- [RECORD SET]

==============================

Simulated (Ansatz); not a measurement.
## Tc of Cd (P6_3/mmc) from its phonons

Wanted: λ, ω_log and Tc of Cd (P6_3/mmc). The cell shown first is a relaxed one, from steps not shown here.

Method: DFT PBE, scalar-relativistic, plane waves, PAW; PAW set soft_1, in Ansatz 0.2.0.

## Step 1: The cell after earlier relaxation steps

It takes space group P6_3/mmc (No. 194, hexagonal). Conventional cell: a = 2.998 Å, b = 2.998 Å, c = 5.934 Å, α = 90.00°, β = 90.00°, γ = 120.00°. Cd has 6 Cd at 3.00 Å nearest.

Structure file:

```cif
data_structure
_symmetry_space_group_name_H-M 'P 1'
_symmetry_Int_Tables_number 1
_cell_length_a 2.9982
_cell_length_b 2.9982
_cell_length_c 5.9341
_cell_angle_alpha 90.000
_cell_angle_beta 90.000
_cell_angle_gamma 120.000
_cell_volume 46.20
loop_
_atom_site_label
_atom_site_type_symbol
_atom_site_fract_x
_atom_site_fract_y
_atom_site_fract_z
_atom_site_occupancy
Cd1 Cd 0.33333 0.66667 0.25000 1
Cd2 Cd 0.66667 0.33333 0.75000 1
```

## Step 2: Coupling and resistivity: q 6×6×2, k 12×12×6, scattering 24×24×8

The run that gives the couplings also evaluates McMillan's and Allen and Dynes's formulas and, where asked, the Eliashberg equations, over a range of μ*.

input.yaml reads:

==============================

- [ASSIGNED TASK]
Reproduce the records above line by line, without any change, up to and including the line that holds "Method: DFT PBE, scalar-relativistic, plane".

- [ANSWER SPACE]
Simulated (Ansatz); not a measurement.
## Tc of Cd (P6_3/mmc) from its phonons

Wanted: λ, ω_log and Tc of Cd (P6_3/mmc). The cell shown first is a relaxed one, from steps not shown here.

Method: DFT PBE, scalar-relativistic, plane waves, PAW; PAW set soft_1, in Ansatz 0.2.0.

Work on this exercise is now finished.